Exercise >>
Below is some data. Retype exactly the lines starting at the one with "Ansatz 0.2.0 |" and ending at the one with "0.462 | -0.0048 |".

*** Entries provided Section Begins ***

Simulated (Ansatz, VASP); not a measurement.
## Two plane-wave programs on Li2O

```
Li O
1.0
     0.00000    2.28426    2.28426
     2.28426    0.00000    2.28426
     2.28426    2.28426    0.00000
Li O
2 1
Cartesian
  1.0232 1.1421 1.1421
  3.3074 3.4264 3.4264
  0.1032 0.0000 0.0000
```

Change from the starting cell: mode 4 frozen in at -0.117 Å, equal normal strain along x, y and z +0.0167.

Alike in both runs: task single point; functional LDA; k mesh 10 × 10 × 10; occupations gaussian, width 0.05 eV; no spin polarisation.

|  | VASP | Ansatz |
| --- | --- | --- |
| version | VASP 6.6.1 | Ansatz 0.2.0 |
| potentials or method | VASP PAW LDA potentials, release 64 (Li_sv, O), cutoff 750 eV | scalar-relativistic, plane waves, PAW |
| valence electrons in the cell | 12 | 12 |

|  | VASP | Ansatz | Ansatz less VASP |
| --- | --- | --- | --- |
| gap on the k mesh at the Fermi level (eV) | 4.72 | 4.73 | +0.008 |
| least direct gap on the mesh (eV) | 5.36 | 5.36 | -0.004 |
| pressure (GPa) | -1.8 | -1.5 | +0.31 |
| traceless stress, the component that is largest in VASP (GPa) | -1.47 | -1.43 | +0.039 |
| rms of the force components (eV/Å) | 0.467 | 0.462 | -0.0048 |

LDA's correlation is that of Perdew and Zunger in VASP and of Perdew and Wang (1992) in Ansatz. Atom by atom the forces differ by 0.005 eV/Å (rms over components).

*** Entries provided Section Ends ***

Written response >>
| version | VASP 6.6.1 | Ansatz 0.2.0 |
| potentials or method | VASP PAW LDA potentials, release 64 (Li_sv, O), cutoff 750 eV | scalar-relativistic, plane waves, PAW |
| valence electrons in the cell | 12 | 12 |

|  | VASP | Ansatz | Ansatz less VASP |
| --- | --- | --- | --- |
| gap on the k mesh at the Fermi level (eV) | 4.72 | 4.73 | +0.008 |
| least direct gap on the mesh (eV) | 5.36 | 5.36 | -0.004 |
| pressure (GPa) | -1.8 | -1.5 | +0.31 |
| traceless stress, the component that is largest in VASP (GPa) | -1.47 | -1.43 | +0.039 |
| rms of the force components (eV/Å) | 0.467 | 0.462 | -0.0048 |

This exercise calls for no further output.